**Supplied information**
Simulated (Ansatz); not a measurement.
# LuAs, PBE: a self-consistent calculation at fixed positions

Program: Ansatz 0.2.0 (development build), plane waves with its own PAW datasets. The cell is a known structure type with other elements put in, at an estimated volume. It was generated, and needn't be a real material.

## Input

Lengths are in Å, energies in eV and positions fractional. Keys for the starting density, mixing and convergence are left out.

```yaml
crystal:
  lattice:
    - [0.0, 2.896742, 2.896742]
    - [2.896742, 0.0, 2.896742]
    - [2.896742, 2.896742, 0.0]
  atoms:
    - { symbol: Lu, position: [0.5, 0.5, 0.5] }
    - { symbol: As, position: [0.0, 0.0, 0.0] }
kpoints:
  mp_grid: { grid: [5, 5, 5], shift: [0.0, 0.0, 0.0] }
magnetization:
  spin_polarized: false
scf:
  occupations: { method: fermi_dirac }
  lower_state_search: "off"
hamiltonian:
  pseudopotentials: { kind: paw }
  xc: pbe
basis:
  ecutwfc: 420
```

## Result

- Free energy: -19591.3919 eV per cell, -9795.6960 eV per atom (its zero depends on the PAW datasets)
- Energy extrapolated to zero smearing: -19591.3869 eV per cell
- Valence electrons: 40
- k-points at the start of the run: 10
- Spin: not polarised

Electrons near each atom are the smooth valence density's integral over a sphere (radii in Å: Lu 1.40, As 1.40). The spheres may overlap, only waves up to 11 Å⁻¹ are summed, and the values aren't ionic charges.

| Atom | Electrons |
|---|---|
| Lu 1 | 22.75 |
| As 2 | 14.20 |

**Exercise**
Your task is to transcribe the listing above in full and exactly.

**Exercise solution**
Simulated (Ansatz); not a measurement.
# LuAs, PBE: a self-consistent calculation at fixed positions

Program: Ansatz 0.2.0 (development build), plane waves with its own PAW datasets. The cell is a known structure type with other elements put in, at an estimated volume. It was generated, and needn't be a real material.

## Input

Lengths are in Å, energies in eV and positions fractional. Keys for the starting density, mixing and convergence are left out.

```yaml
crystal:
  lattice:
    - [0.0, 2.896742, 2.896742]
    - [2.896742, 0.0, 2.896742]
    - [2.896742, 2.896742, 0.0]
  atoms:
    - { symbol: Lu, position: [0.5, 0.5, 0.5] }
    - { symbol: As, position: [0.0, 0.0, 0.0] }
kpoints:
  mp_grid: { grid: [5, 5, 5], shift: [0.0, 0.0, 0.0] }
magnetization:
  spin_polarized: false
scf:
  occupations: { method: fermi_dirac }
  lower_state_search: "off"
hamiltonian:
  pseudopotentials: { kind: paw }
  xc: pbe
basis:
  ecutwfc: 420
```

## Result

- Free energy: -19591.3919 eV per cell, -9795.6960 eV per atom (its zero depends on the PAW datasets)
- Energy extrapolated to zero smearing: -19591.3869 eV per cell
- Valence electrons: 40
- k-points at the start of the run: 10
- Spin: not polarised

Electrons near each atom are the smooth valence density's integral over a sphere (radii in Å: Lu 1.40, As 1.40). The spheres may overlap, only waves up to 11 Å⁻¹ are summed, and the values aren't ionic charges.

| Atom | Electrons |
|---|---|
| Lu 1 | 22.75 |
| As 2 | 14.20 |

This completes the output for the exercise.